WORK INSTRUCTION: Below this line is a set of entries; quote exactly the lines from the line that contains "path (eV/Å) |" to the line that contains "3.62 | −0.001 |", both lines included.

AVAILABLE DATA:
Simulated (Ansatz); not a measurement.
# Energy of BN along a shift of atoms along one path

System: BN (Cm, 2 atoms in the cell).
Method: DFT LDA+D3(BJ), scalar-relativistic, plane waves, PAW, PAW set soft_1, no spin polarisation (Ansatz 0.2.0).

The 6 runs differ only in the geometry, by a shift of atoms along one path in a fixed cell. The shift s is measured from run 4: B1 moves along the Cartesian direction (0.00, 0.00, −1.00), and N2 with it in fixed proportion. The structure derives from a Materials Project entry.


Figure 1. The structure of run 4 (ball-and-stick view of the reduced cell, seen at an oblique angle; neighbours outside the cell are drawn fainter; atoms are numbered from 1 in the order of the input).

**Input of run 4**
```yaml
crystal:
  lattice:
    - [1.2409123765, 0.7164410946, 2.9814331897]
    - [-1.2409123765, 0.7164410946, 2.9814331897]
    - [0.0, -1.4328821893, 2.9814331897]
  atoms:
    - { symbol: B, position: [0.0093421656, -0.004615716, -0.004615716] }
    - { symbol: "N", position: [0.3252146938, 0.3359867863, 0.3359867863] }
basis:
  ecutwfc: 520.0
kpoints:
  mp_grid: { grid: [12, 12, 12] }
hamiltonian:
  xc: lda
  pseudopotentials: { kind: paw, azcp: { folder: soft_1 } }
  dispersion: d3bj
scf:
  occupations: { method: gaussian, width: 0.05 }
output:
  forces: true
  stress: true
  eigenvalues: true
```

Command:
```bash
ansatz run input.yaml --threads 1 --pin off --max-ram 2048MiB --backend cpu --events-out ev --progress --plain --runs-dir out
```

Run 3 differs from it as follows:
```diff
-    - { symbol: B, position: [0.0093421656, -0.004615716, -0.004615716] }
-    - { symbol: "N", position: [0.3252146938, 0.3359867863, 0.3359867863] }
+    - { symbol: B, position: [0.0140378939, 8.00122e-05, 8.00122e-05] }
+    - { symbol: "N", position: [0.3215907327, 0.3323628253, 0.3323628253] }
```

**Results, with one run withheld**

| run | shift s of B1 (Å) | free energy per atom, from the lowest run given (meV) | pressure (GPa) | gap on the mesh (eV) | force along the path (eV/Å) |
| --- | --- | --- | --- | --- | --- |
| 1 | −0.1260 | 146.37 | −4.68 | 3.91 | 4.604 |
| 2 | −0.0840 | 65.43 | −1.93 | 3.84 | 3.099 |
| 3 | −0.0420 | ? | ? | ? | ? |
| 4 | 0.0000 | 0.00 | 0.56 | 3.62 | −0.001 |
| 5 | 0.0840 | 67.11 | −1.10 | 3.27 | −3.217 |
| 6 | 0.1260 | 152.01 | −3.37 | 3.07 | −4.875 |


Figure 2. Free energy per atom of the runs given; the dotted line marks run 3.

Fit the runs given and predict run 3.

WRITTEN REPLY:
| run | shift s of B1 (Å) | free energy per atom, from the lowest run given (meV) | pressure (GPa) | gap on the mesh (eV) | force along the path (eV/Å) |
| --- | --- | --- | --- | --- | --- |
| 1 | −0.1260 | 146.37 | −4.68 | 3.91 | 4.604 |
| 2 | −0.0840 | 65.43 | −1.93 | 3.84 | 3.099 |
| 3 | −0.0420 | ? | ? | ? | ? |
| 4 | 0.0000 | 0.00 | 0.56 | 3.62 | −0.001 |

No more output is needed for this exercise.